» **Data shown**
☆ ☆ ☆ ☆

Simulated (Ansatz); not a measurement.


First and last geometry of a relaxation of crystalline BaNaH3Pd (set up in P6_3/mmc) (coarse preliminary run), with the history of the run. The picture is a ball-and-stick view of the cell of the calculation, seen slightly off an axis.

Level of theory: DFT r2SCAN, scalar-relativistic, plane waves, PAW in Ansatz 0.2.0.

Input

☆ ☆ ☆ ☆

» **Brief**
All of the data must be written out again, exactly as it stands.

» **Response box**
Simulated (Ansatz); not a measurement.


First and last geometry of a relaxation of crystalline BaNaH3Pd (set up in P6_3/mmc) (coarse preliminary run), with the history of the run. The picture is a ball-and-stick view of the cell of the calculation, seen slightly off an axis.

Level of theory: DFT r2SCAN, scalar-relativistic, plane waves, PAW in Ansatz 0.2.0.

Input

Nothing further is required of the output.